▶ _Material provided_
______
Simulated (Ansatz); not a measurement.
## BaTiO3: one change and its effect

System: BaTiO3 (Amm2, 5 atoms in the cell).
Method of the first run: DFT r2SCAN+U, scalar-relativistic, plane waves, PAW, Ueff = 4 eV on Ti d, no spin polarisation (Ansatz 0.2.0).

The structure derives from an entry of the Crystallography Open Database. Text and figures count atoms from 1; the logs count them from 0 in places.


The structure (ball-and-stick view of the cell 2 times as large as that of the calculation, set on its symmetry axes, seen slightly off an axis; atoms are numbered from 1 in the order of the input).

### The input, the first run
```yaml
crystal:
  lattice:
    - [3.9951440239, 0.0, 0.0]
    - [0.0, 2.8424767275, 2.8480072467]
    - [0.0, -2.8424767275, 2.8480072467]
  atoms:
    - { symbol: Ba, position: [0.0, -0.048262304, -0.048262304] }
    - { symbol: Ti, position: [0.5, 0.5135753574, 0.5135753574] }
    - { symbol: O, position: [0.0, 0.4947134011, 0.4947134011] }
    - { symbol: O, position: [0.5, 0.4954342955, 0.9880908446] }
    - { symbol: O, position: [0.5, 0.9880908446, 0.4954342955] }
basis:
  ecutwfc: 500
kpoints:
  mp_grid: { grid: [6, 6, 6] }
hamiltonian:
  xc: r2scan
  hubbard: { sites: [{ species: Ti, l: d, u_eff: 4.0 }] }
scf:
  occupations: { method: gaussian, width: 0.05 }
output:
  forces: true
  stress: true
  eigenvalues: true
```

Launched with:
______

▶ _Action item_
Copy, please, every line from the start of the entries down to the line that holds "The structure derives", with both of those lines included and no others.

▶ _Task response_
Simulated (Ansatz); not a measurement.
## BaTiO3: one change and its effect

System: BaTiO3 (Amm2, 5 atoms in the cell).
Method of the first run: DFT r2SCAN+U, scalar-relativistic, plane waves, PAW, Ueff = 4 eV on Ti d, no spin polarisation (Ansatz 0.2.0).

The structure derives from an entry of the Crystallography Open Database. Text and figures count atoms from 1; the logs count them from 0 in places.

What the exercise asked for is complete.